§ EXERCISE: In the listing below, write out exactly each line from the first through the one containing "A sheet has".

######

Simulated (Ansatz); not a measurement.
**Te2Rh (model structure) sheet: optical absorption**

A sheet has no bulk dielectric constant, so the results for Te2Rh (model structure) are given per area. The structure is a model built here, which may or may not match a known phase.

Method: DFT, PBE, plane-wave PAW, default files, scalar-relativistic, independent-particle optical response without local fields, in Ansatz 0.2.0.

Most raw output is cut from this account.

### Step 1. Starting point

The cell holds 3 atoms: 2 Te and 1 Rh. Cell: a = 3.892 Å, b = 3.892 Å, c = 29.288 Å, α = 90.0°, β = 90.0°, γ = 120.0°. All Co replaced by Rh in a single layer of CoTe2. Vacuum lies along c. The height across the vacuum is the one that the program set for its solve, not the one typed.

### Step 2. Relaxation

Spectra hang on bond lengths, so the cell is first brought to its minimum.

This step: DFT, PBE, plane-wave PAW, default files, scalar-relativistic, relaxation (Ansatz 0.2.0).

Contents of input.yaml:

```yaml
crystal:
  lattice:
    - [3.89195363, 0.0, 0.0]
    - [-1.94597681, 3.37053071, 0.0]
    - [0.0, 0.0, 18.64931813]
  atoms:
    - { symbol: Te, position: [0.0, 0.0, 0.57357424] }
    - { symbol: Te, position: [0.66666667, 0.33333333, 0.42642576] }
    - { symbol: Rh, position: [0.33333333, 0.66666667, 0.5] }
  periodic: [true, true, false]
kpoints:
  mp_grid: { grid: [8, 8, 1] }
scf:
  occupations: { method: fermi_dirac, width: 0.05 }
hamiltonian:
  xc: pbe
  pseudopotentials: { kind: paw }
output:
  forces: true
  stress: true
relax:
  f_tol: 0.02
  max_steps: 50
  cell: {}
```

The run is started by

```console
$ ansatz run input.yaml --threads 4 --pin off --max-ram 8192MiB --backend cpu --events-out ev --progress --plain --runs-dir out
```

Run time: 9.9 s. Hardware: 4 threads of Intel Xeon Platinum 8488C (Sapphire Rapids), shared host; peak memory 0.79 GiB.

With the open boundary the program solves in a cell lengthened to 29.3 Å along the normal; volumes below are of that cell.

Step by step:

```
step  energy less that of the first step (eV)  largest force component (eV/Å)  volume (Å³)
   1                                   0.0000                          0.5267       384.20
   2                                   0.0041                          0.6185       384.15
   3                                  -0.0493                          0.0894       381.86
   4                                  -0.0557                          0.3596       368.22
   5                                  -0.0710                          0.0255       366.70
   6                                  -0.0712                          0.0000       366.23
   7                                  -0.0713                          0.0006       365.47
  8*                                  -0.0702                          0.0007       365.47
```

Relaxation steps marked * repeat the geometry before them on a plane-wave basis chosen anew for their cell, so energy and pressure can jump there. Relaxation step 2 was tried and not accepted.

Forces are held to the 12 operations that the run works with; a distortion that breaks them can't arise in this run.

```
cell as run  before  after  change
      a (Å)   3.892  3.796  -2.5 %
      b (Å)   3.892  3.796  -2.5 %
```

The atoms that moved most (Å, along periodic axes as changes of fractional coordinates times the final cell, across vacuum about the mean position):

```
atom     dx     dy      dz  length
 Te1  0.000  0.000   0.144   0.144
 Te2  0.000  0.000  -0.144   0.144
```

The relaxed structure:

######

§ TASK SOLUTION:
Simulated (Ansatz); not a measurement.
**Te2Rh (model structure) sheet: optical absorption**

A sheet has no bulk dielectric constant, so the results for Te2Rh (model structure) are given per area. The structure is a model built here, which may or may not match a known phase.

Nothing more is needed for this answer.